■ ■ ■ ■ ■ ■ ■
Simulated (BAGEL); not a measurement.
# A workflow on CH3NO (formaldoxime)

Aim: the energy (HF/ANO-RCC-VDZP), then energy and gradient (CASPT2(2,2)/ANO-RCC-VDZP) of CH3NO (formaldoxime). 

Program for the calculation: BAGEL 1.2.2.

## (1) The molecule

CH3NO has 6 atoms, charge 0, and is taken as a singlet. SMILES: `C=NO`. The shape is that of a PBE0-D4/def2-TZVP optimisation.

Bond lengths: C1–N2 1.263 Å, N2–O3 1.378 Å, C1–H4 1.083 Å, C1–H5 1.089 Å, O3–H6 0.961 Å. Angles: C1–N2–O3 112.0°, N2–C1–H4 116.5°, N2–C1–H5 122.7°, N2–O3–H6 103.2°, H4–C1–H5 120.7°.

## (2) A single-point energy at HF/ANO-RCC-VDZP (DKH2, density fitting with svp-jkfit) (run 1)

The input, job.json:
■ ■ ■ ■ ■ ■ ■

◆ Activity: Would you retype the lines above from the one with "# A workflow on CH3NO (formaldoxime)" down to the one with "## (2) A single-point", word for word, both ends included and no other lines?

◆ Answer section:
# A workflow on CH3NO (formaldoxime)

Aim: the energy (HF/ANO-RCC-VDZP), then energy and gradient (CASPT2(2,2)/ANO-RCC-VDZP) of CH3NO (formaldoxime). 

Program for the calculation: BAGEL 1.2.2.

## (1) The molecule

CH3NO has 6 atoms, charge 0, and is taken as a singlet. SMILES: `C=NO`. The shape is that of a PBE0-D4/def2-TZVP optimisation.

Bond lengths: C1–N2 1.263 Å, N2–O3 1.378 Å, C1–H4 1.083 Å, C1–H5 1.089 Å, O3–H6 0.961 Å. Angles: C1–N2–O3 112.0°, N2–C1–H4 116.5°, N2–C1–H5 122.7°, N2–O3–H6 103.2°, H4–C1–H5 120.7°.

## (2) A single-point energy at HF/ANO-RCC-VDZP (DKH2, density fitting with svp-jkfit) (run 1)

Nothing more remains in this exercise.